MATERIAL PROVIDED:
/---
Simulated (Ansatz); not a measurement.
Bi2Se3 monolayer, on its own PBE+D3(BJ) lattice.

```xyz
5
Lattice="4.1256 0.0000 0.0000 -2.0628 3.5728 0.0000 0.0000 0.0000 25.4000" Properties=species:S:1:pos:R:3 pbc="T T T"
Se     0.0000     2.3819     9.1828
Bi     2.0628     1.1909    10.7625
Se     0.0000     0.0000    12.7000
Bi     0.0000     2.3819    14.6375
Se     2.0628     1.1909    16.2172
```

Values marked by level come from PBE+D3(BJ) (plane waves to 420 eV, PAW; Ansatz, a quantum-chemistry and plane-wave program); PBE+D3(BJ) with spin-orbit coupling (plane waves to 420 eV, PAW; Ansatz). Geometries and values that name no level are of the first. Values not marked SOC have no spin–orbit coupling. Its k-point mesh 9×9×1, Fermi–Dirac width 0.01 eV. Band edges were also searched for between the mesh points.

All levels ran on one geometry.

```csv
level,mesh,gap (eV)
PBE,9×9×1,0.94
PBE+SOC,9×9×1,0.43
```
\---

WORK REQUEST:
Transcribe each of the records verbatim.

EXERCISE SOLUTION:
Simulated (Ansatz); not a measurement.
Bi2Se3 monolayer, on its own PBE+D3(BJ) lattice.

```xyz
5
Lattice="4.1256 0.0000 0.0000 -2.0628 3.5728 0.0000 0.0000 0.0000 25.4000" Properties=species:S:1:pos:R:3 pbc="T T T"
Se     0.0000     2.3819     9.1828
Bi     2.0628     1.1909    10.7625
Se     0.0000     0.0000    12.7000
Bi     0.0000     2.3819    14.6375
Se     2.0628     1.1909    16.2172
```

Values marked by level come from PBE+D3(BJ) (plane waves to 420 eV, PAW; Ansatz, a quantum-chemistry and plane-wave program); PBE+D3(BJ) with spin-orbit coupling (plane waves to 420 eV, PAW; Ansatz). Geometries and values that name no level are of the first. Values not marked SOC have no spin–orbit coupling. Its k-point mesh 9×9×1, Fermi–Dirac width 0.01 eV. Band edges were also searched for between the mesh points.

All levels ran on one geometry.

```csv
level,mesh,gap (eV)
PBE,9×9×1,0.94
PBE+SOC,9×9×1,0.43
```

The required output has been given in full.